TASK ITEM>
Restate, word for word, the lines from the opening line of the data through the line containing "F8 | 232.1 |", both included, and nothing else.

SUPPLIED ENTRIES>
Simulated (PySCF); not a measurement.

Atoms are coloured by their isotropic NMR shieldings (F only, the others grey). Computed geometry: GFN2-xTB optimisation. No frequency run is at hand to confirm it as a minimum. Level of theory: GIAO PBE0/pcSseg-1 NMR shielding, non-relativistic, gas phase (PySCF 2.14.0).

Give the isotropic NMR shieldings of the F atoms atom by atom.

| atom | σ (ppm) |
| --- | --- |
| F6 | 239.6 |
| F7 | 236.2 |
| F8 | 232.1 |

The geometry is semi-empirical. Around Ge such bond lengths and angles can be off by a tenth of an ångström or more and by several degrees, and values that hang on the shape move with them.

YOUR RESPONSE>
Simulated (PySCF); not a measurement.

Atoms are coloured by their isotropic NMR shieldings (F only, the others grey). Computed geometry: GFN2-xTB optimisation. No frequency run is at hand to confirm it as a minimum. Level of theory: GIAO PBE0/pcSseg-1 NMR shielding, non-relativistic, gas phase (PySCF 2.14.0).

Give the isotropic NMR shieldings of the F atoms atom by atom.

| atom | σ (ppm) |
| --- | --- |
| F6 | 239.6 |
| F7 | 236.2 |
| F8 | 232.1 |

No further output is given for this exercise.